Only the lines from the start of the material through the line containing "The two levels" are to be extracted, exactly as they appear.

■ Supplied records ■
= = = = =

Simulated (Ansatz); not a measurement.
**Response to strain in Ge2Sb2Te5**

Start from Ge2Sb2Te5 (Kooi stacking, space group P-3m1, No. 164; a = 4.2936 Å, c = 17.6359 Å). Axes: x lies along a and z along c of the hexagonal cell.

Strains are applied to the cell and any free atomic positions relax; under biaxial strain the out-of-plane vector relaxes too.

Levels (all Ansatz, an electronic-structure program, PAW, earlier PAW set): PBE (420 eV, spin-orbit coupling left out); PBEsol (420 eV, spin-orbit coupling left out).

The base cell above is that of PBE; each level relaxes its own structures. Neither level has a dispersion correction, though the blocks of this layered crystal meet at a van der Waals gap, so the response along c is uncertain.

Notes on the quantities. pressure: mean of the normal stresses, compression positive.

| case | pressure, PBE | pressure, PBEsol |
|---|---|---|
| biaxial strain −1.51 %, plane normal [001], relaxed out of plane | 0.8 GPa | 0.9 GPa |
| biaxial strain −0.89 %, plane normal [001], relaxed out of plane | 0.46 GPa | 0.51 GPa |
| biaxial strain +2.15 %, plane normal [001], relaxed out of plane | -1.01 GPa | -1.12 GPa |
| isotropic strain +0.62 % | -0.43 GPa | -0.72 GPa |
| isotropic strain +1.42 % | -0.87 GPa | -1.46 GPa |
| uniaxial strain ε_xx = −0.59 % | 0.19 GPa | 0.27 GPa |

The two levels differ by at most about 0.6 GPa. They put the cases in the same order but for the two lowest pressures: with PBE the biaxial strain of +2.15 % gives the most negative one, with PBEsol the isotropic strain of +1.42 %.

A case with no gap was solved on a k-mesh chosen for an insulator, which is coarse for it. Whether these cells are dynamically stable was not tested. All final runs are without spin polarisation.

= = = = =

■ Written response ■
Simulated (Ansatz); not a measurement.
**Response to strain in Ge2Sb2Te5**

Start from Ge2Sb2Te5 (Kooi stacking, space group P-3m1, No. 164; a = 4.2936 Å, c = 17.6359 Å). Axes: x lies along a and z along c of the hexagonal cell.

Strains are applied to the cell and any free atomic positions relax; under biaxial strain the out-of-plane vector relaxes too.

Levels (all Ansatz, an electronic-structure program, PAW, earlier PAW set): PBE (420 eV, spin-orbit coupling left out); PBEsol (420 eV, spin-orbit coupling left out).

The base cell above is that of PBE; each level relaxes its own structures. Neither level has a dispersion correction, though the blocks of this layered crystal meet at a van der Waals gap, so the response along c is uncertain.

Notes on the quantities. pressure: mean of the normal stresses, compression positive.

| case | pressure, PBE | pressure, PBEsol |
|---|---|---|
| biaxial strain −1.51 %, plane normal [001], relaxed out of plane | 0.8 GPa | 0.9 GPa |
| biaxial strain −0.89 %, plane normal [001], relaxed out of plane | 0.46 GPa | 0.51 GPa |
| biaxial strain +2.15 %, plane normal [001], relaxed out of plane | -1.01 GPa | -1.12 GPa |
| isotropic strain +0.62 % | -0.43 GPa | -0.72 GPa |
| isotropic strain +1.42 % | -0.87 GPa | -1.46 GPa |
| uniaxial strain ε_xx = −0.59 % | 0.19 GPa | 0.27 GPa |

The two levels differ by at most about 0.6 GPa. They put the cases in the same order but for the two lowest pressures: with PBE the biaxial strain of +2.15 % gives the most negative one, with PBEsol the isotropic strain of +1.42 %.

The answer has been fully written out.